>>>>>
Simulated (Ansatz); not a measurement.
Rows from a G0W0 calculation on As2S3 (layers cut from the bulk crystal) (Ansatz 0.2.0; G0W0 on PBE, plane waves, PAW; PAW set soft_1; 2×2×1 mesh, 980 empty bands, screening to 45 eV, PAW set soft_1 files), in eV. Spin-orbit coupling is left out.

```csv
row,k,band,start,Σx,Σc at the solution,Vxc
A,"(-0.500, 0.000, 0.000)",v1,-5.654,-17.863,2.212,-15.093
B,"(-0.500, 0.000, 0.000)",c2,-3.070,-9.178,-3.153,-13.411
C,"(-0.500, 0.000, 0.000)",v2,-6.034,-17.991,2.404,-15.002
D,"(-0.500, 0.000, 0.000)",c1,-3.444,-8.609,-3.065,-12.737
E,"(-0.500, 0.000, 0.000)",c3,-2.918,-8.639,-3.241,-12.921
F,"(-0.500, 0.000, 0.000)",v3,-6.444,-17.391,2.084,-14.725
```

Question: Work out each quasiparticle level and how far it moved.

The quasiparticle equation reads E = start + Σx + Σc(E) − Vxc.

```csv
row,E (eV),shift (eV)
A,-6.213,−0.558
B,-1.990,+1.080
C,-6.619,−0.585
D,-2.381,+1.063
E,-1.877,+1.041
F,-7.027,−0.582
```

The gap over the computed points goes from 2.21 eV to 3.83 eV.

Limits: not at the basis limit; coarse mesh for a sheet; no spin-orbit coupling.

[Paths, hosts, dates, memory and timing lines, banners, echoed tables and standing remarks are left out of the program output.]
<<<<<

Within the listing above, the range opens at the line with "The gap over" and closes at the line with "Limits: not at". Reproduce exactly the lines of that range, including both ends.

• _Answer area_
The gap over the computed points goes from 2.21 eV to 3.83 eV.

Limits: not at the basis limit; coarse mesh for a sheet; no spin-orbit coupling.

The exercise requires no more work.